For the data below, give again exactly the lines from the one containing "This cell was" through the one containing "The cell was", both ends included, and no others.

(DATASET EXTRACT)
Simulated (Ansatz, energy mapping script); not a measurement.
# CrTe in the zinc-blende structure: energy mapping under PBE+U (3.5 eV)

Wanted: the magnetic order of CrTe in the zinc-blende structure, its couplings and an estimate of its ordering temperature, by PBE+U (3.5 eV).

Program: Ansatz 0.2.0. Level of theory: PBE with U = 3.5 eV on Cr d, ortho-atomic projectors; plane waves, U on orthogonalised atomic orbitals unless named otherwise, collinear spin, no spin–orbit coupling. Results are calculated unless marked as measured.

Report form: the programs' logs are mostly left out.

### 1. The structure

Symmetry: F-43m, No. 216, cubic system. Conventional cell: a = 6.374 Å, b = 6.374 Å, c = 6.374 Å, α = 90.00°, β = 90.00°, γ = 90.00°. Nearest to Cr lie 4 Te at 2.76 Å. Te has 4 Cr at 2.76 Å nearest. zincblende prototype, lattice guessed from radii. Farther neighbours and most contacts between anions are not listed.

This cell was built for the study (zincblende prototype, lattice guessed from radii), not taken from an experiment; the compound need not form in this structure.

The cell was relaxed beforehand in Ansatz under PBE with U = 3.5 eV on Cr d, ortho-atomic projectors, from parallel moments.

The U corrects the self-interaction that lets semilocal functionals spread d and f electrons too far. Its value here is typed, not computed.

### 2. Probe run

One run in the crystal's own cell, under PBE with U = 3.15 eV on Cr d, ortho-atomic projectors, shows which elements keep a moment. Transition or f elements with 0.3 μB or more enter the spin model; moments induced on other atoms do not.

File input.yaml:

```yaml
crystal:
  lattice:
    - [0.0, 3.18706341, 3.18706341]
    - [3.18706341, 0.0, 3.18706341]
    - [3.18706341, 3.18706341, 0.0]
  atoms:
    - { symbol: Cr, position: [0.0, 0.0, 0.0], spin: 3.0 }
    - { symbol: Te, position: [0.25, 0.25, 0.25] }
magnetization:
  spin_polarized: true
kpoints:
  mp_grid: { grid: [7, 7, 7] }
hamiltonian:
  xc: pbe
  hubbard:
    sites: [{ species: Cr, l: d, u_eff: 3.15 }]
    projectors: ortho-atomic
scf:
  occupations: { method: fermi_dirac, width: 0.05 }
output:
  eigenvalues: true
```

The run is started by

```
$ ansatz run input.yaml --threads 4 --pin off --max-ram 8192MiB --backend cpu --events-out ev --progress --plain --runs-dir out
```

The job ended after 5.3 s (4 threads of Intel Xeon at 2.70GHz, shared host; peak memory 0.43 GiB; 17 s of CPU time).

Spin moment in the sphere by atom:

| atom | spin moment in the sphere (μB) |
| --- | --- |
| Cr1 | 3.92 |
(End DATASET EXTRACT)

## ANSWER AREA
This cell was built for the study (zincblende prototype, lattice guessed from radii), not taken from an experiment; the compound need not form in this structure.

The cell was relaxed beforehand in Ansatz under PBE with U = 3.5 eV on Cr d, ortho-atomic projectors, from parallel moments.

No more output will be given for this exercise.